- Opening Delimiter -

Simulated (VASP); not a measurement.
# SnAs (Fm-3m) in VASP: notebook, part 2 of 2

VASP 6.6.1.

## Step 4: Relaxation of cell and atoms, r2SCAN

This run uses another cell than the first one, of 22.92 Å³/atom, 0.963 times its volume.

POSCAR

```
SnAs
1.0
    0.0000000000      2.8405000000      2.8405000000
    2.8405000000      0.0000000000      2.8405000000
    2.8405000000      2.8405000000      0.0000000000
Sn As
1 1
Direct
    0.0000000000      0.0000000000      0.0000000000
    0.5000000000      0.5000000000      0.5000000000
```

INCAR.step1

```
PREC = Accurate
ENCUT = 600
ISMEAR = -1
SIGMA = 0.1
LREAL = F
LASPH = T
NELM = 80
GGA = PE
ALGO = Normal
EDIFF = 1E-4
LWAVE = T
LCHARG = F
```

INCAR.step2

- Closing Delimiter -

_EXERCISE_
Each record is to be given again in full, exactly as it reads.

_WRITTEN RESPONSE_
Simulated (VASP); not a measurement.
# SnAs (Fm-3m) in VASP: notebook, part 2 of 2

VASP 6.6.1.

## Step 4: Relaxation of cell and atoms, r2SCAN

This run uses another cell than the first one, of 22.92 Å³/atom, 0.963 times its volume.

POSCAR

```
SnAs
1.0
    0.0000000000      2.8405000000      2.8405000000
    2.8405000000      0.0000000000      2.8405000000
    2.8405000000      2.8405000000      0.0000000000
Sn As
1 1
Direct
    0.0000000000      0.0000000000      0.0000000000
    0.5000000000      0.5000000000      0.5000000000
```

INCAR.step1

```
PREC = Accurate
ENCUT = 600
ISMEAR = -1
SIGMA = 0.1
LREAL = F
LASPH = T
NELM = 80
GGA = PE
ALGO = Normal
EDIFF = 1E-4
LWAVE = T
LCHARG = F
```

INCAR.step2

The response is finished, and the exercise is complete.